**** THE DATA

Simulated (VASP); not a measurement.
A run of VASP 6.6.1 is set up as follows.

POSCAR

********

(WORK TASK) An exact reproduction of the data is required. Leave nothing out.

(YOUR RESPONSE)
Simulated (VASP); not a measurement.
A run of VASP 6.6.1 is set up as follows.

POSCAR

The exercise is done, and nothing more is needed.